[Task item]:
Your answer must be the lines of the entries below, exactly as written, from the first line through the line containing "SIESTA 5.4.2, DFT, PBE, numerical".

[Data shown]:
☆ ☆ ☆ ☆ ☆ ☆ ☆
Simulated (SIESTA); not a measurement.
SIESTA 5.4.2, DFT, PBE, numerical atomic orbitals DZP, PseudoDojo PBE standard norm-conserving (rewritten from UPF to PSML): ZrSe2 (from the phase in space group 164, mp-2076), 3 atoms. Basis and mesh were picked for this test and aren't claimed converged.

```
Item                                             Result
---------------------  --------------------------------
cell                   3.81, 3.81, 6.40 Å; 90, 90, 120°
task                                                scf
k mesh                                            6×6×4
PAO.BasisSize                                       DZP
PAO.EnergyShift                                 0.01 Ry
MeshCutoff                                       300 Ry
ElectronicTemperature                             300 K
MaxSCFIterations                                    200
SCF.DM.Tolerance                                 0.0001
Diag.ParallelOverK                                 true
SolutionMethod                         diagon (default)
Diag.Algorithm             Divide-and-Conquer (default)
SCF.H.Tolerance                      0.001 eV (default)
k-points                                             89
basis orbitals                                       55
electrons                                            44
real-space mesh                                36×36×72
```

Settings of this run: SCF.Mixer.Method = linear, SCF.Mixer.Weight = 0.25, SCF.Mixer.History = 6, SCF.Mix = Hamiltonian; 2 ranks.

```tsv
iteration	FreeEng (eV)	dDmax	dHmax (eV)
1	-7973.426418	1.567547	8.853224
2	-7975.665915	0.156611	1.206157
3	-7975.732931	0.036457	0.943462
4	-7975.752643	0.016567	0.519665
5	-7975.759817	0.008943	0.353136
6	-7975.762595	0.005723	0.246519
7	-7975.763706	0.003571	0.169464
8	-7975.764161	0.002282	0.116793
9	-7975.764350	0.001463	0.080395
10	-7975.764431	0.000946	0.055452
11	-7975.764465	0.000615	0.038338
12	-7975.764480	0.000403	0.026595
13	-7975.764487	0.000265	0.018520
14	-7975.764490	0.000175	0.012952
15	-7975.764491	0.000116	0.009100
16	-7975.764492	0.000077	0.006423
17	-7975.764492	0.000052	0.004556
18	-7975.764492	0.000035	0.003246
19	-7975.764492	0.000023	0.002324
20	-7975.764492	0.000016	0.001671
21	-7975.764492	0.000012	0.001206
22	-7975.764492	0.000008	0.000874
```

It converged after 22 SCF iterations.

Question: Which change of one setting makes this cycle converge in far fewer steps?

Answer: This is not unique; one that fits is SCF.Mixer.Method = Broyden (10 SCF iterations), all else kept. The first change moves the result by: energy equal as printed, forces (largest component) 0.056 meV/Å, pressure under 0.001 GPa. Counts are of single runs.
☆ ☆ ☆ ☆ ☆ ☆ ☆

[Exercise response]:
Simulated (SIESTA); not a measurement.
SIESTA 5.4.2, DFT, PBE, numerical atomic orbitals DZP, PseudoDojo PBE standard norm-conserving (rewritten from UPF to PSML): ZrSe2 (from the phase in space group 164, mp-2076), 3 atoms. Basis and mesh were picked for this test and aren't claimed converged.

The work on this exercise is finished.